═════ PROVIDED RECORDS
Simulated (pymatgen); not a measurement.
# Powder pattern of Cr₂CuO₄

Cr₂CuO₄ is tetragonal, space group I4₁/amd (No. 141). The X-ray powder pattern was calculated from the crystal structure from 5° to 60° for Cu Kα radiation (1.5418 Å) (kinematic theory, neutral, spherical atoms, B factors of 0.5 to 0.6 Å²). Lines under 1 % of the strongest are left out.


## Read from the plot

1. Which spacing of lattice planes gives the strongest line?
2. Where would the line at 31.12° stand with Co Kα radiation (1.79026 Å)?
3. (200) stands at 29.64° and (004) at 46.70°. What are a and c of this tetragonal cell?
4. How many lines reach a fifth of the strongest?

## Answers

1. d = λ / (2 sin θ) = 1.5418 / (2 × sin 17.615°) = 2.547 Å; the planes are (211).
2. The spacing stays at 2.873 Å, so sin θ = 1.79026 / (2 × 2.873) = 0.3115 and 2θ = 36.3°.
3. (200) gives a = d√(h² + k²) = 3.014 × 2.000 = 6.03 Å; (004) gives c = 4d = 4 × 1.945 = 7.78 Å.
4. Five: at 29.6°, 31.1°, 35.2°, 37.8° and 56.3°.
══════════

**REQUIRED ACTION**
Taking the listing above as the source, transcribe only the lines starting at the line with "1. Which spacing" and going through the line with "3. (200) gives", unaltered and with both ends included.

**REPLY**
1. Which spacing of lattice planes gives the strongest line?
2. Where would the line at 31.12° stand with Co Kα radiation (1.79026 Å)?
3. (200) stands at 29.64° and (004) at 46.70°. What are a and c of this tetragonal cell?
4. How many lines reach a fifth of the strongest?

## Answers

1. d = λ / (2 sin θ) = 1.5418 / (2 × sin 17.615°) = 2.547 Å; the planes are (211).
2. The spacing stays at 2.873 Å, so sin θ = 1.79026 / (2 × 2.873) = 0.3115 and 2θ = 36.3°.
3. (200) gives a = d√(h² + k²) = 3.014 × 2.000 = 6.03 Å; (004) gives c = 4d = 4 × 1.945 = 7.78 Å.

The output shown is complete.